The first line of the entries through the line bearing "Answer. The relaxation": copy these lines exactly and return nothing else.

● **Information shown**:
========
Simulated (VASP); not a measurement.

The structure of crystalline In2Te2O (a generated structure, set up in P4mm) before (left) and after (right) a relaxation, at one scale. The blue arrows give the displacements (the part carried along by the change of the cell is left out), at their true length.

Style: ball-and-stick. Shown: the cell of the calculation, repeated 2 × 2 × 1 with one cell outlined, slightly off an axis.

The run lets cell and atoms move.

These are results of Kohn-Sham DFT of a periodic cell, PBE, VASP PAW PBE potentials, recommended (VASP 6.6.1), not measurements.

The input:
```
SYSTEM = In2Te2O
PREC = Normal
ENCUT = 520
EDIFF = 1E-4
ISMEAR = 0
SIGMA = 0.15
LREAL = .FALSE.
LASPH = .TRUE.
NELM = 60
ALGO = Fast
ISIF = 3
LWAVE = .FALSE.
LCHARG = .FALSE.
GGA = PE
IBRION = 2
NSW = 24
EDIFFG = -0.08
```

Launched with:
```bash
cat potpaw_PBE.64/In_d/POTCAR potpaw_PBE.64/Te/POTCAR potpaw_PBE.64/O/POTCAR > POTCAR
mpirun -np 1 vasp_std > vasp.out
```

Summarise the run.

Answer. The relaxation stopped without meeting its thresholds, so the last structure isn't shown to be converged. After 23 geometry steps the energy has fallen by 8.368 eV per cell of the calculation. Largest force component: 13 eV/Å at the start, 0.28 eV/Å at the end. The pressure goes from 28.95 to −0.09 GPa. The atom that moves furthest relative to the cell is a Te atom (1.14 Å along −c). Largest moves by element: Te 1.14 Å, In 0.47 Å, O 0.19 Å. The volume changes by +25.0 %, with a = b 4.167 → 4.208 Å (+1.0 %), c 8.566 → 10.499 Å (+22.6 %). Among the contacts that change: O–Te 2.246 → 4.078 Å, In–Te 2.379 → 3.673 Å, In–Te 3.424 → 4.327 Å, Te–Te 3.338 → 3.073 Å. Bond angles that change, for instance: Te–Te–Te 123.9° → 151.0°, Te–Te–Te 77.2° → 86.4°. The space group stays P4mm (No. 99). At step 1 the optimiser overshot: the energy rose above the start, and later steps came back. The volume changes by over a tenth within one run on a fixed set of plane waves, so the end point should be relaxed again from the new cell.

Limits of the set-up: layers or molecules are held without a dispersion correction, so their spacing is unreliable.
========

● **Written reply**:
Simulated (VASP); not a measurement.

The structure of crystalline In2Te2O (a generated structure, set up in P4mm) before (left) and after (right) a relaxation, at one scale. The blue arrows give the displacements (the part carried along by the change of the cell is left out), at their true length.

Style: ball-and-stick. Shown: the cell of the calculation, repeated 2 × 2 × 1 with one cell outlined, slightly off an axis.

The run lets cell and atoms move.

These are results of Kohn-Sham DFT of a periodic cell, PBE, VASP PAW PBE potentials, recommended (VASP 6.6.1), not measurements.

The input:
```
SYSTEM = In2Te2O
PREC = Normal
ENCUT = 520
EDIFF = 1E-4
ISMEAR = 0
SIGMA = 0.15
LREAL = .FALSE.
LASPH = .TRUE.
NELM = 60
ALGO = Fast
ISIF = 3
LWAVE = .FALSE.
LCHARG = .FALSE.
GGA = PE
IBRION = 2
NSW = 24
EDIFFG = -0.08
```

Launched with:
```bash
cat potpaw_PBE.64/In_d/POTCAR potpaw_PBE.64/Te/POTCAR potpaw_PBE.64/O/POTCAR > POTCAR
mpirun -np 1 vasp_std > vasp.out
```

Summarise the run.

Answer. The relaxation stopped without meeting its thresholds, so the last structure isn't shown to be converged. After 23 geometry steps the energy has fallen by 8.368 eV per cell of the calculation. Largest force component: 13 eV/Å at the start, 0.28 eV/Å at the end. The pressure goes from 28.95 to −0.09 GPa. The atom that moves furthest relative to the cell is a Te atom (1.14 Å along −c). Largest moves by element: Te 1.14 Å, In 0.47 Å, O 0.19 Å. The volume changes by +25.0 %, with a = b 4.167 → 4.208 Å (+1.0 %), c 8.566 → 10.499 Å (+22.6 %). Among the contacts that change: O–Te 2.246 → 4.078 Å, In–Te 2.379 → 3.673 Å, In–Te 3.424 → 4.327 Å, Te–Te 3.338 → 3.073 Å. Bond angles that change, for instance: Te–Te–Te 123.9° → 151.0°, Te–Te–Te 77.2° → 86.4°. The space group stays P4mm (No. 99). At step 1 the optimiser overshot: the energy rose above the start, and later steps came back. The volume changes by over a tenth within one run on a fixed set of plane waves, so the end point should be relaxed again from the new cell.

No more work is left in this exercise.